> _Given information_
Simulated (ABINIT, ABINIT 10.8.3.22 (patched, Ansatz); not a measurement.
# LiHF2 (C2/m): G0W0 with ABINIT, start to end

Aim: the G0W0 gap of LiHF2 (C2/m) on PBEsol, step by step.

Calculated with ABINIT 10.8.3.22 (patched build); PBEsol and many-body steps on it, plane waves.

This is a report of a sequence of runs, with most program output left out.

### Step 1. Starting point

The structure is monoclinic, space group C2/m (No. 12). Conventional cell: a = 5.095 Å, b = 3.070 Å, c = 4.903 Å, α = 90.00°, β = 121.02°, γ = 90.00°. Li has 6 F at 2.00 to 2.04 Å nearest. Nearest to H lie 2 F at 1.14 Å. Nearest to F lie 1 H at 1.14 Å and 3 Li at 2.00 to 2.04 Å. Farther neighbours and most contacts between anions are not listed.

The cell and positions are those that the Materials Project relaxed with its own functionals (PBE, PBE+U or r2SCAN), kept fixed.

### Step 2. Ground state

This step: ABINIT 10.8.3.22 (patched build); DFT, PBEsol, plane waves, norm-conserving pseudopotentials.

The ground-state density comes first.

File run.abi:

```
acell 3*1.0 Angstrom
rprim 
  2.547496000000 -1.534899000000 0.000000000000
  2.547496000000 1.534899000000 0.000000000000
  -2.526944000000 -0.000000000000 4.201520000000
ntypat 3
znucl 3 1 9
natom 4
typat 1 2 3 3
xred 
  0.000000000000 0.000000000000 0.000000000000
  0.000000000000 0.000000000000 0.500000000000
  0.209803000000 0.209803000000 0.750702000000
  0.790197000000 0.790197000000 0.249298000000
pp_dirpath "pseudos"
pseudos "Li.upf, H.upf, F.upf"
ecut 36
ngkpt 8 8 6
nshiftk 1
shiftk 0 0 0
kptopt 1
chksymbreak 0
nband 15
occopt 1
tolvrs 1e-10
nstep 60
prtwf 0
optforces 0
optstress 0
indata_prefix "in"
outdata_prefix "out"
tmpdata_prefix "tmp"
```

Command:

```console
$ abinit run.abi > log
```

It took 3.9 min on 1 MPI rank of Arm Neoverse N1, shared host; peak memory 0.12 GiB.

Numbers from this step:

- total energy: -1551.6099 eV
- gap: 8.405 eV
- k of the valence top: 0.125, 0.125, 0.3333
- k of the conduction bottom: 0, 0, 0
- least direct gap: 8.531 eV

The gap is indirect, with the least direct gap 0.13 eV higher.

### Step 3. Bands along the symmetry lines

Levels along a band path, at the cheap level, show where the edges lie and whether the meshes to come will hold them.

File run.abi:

> _Work item_
What is needed is an exact copy of the entries from their first line down to the line with "Calculated with ABINIT", that line included, and nothing beyond it.

> _Exercise output_
Simulated (ABINIT, ABINIT 10.8.3.22 (patched, Ansatz); not a measurement.
# LiHF2 (C2/m): G0W0 with ABINIT, start to end

Aim: the G0W0 gap of LiHF2 (C2/m) on PBEsol, step by step.

Calculated with ABINIT 10.8.3.22 (patched build); PBEsol and many-body steps on it, plane waves.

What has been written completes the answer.